## Material supplied
****
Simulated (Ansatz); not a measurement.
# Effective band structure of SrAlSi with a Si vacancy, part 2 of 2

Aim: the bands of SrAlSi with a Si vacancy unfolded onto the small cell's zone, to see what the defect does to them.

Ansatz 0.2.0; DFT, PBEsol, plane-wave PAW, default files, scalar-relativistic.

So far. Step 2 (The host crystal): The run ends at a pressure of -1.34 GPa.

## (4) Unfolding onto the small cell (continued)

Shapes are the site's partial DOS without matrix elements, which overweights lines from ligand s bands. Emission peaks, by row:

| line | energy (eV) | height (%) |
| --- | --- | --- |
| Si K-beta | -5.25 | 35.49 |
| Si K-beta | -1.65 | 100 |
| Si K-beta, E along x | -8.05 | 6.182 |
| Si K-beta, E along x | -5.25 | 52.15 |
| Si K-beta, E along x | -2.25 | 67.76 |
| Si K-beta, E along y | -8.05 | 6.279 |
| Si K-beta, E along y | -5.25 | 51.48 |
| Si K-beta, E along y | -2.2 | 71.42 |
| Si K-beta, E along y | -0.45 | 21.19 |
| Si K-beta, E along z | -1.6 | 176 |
****

Retype each of the preceding records exactly as printed.

## Task answer
Simulated (Ansatz); not a measurement.
# Effective band structure of SrAlSi with a Si vacancy, part 2 of 2

Aim: the bands of SrAlSi with a Si vacancy unfolded onto the small cell's zone, to see what the defect does to them.

Ansatz 0.2.0; DFT, PBEsol, plane-wave PAW, default files, scalar-relativistic.

So far. Step 2 (The host crystal): The run ends at a pressure of -1.34 GPa.

## (4) Unfolding onto the small cell (continued)

Shapes are the site's partial DOS without matrix elements, which overweights lines from ligand s bands. Emission peaks, by row:

| line | energy (eV) | height (%) |
| --- | --- | --- |
| Si K-beta | -5.25 | 35.49 |
| Si K-beta | -1.65 | 100 |
| Si K-beta, E along x | -8.05 | 6.182 |
| Si K-beta, E along x | -5.25 | 52.15 |
| Si K-beta, E along x | -2.25 | 67.76 |
| Si K-beta, E along y | -8.05 | 6.279 |
| Si K-beta, E along y | -5.25 | 51.48 |
| Si K-beta, E along y | -2.2 | 71.42 |
| Si K-beta, E along y | -0.45 | 21.19 |
| Si K-beta, E along z | -1.6 | 176 |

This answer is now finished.